Exercise data |
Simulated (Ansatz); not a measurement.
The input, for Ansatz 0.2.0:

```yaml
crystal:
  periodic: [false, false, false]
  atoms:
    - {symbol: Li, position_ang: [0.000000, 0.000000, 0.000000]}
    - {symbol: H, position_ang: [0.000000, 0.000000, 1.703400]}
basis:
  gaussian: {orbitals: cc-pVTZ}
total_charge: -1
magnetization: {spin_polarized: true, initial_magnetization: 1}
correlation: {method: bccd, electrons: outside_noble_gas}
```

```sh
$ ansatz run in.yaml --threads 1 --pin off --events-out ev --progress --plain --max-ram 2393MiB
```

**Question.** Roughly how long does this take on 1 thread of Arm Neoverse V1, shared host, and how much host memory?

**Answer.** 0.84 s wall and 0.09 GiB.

Work request |
Repeat back all of the material, character for character.

Solution |
Simulated (Ansatz); not a measurement.
The input, for Ansatz 0.2.0:

```yaml
crystal:
  periodic: [false, false, false]
  atoms:
    - {symbol: Li, position_ang: [0.000000, 0.000000, 0.000000]}
    - {symbol: H, position_ang: [0.000000, 0.000000, 1.703400]}
basis:
  gaussian: {orbitals: cc-pVTZ}
total_charge: -1
magnetization: {spin_polarized: true, initial_magnetization: 1}
correlation: {method: bccd, electrons: outside_noble_gas}
```

```sh
$ ansatz run in.yaml --threads 1 --pin off --events-out ev --progress --plain --max-ram 2393MiB
```

**Question.** Roughly how long does this take on 1 thread of Arm Neoverse V1, shared host, and how much host memory?

**Answer.** 0.84 s wall and 0.09 GiB.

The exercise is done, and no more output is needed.